** Data section follows **

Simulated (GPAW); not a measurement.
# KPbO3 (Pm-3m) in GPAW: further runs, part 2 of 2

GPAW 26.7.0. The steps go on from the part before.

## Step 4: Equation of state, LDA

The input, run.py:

** End of Data section **

* [Activity]: Restate all the material above, keeping each word as it is.

* [Problem solution]:
Simulated (GPAW); not a measurement.
# KPbO3 (Pm-3m) in GPAW: further runs, part 2 of 2

GPAW 26.7.0. The steps go on from the part before.

## Step 4: Equation of state, LDA

The input, run.py:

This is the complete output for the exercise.